Dataset excerpts.
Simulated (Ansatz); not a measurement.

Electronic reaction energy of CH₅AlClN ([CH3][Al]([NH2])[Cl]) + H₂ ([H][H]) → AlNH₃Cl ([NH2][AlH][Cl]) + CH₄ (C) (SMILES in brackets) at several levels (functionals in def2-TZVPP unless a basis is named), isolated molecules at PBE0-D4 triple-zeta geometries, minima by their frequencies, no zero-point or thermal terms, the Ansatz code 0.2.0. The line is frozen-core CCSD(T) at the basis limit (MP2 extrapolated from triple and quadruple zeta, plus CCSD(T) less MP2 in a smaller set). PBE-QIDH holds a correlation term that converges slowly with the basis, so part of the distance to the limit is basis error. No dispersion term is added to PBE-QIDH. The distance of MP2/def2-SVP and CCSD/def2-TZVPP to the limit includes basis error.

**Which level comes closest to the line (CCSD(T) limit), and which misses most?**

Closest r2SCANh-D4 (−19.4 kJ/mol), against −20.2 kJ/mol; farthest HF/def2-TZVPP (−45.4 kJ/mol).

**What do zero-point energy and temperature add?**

Requirement.
The whole listing above is to be restated word for word.

Task solution.
Simulated (Ansatz); not a measurement.

Electronic reaction energy of CH₅AlClN ([CH3][Al]([NH2])[Cl]) + H₂ ([H][H]) → AlNH₃Cl ([NH2][AlH][Cl]) + CH₄ (C) (SMILES in brackets) at several levels (functionals in def2-TZVPP unless a basis is named), isolated molecules at PBE0-D4 triple-zeta geometries, minima by their frequencies, no zero-point or thermal terms, the Ansatz code 0.2.0. The line is frozen-core CCSD(T) at the basis limit (MP2 extrapolated from triple and quadruple zeta, plus CCSD(T) less MP2 in a smaller set). PBE-QIDH holds a correlation term that converges slowly with the basis, so part of the distance to the limit is basis error. No dispersion term is added to PBE-QIDH. The distance of MP2/def2-SVP and CCSD/def2-TZVPP to the limit includes basis error.

**Which level comes closest to the line (CCSD(T) limit), and which misses most?**

Closest r2SCANh-D4 (−19.4 kJ/mol), against −20.2 kJ/mol; farthest HF/def2-TZVPP (−45.4 kJ/mol).

**What do zero-point energy and temperature add?**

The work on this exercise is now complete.